Excerpted data »
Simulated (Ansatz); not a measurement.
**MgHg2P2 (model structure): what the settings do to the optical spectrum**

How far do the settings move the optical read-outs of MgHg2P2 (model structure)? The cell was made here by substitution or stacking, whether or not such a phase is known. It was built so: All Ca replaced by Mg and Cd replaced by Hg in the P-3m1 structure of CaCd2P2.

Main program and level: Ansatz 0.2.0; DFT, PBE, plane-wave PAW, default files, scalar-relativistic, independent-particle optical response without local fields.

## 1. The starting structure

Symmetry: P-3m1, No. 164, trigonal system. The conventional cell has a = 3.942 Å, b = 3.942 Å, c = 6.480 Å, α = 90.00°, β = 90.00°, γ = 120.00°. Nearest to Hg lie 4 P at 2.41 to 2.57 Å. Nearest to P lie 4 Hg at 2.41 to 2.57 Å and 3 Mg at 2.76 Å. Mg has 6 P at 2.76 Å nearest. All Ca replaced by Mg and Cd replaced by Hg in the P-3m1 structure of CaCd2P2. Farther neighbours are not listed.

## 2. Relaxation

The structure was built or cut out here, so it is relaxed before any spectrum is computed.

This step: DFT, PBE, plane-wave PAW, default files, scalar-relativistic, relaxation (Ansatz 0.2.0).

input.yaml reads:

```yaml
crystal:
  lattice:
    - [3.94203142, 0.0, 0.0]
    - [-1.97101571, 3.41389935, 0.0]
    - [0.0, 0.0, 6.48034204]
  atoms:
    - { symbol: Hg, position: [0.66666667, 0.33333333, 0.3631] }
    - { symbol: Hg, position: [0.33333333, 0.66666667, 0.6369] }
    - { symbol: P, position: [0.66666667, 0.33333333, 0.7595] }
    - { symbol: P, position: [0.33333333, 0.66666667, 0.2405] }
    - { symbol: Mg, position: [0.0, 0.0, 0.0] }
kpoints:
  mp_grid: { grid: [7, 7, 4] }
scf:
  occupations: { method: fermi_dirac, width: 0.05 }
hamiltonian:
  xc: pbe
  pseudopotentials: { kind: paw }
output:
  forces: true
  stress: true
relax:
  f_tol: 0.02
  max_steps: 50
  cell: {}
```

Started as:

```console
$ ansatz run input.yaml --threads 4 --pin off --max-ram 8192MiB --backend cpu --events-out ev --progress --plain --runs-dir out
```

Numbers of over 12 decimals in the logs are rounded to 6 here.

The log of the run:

Assigned task » Using the entries above, quote each line verbatim from the first through the line that contains "How far do the".

Problem solution »
Simulated (Ansatz); not a measurement.
**MgHg2P2 (model structure): what the settings do to the optical spectrum**

How far do the settings move the optical read-outs of MgHg2P2 (model structure)? The cell was made here by substitution or stacking, whether or not such a phase is known. It was built so: All Ca replaced by Mg and Cd replaced by Hg in the P-3m1 structure of CaCd2P2.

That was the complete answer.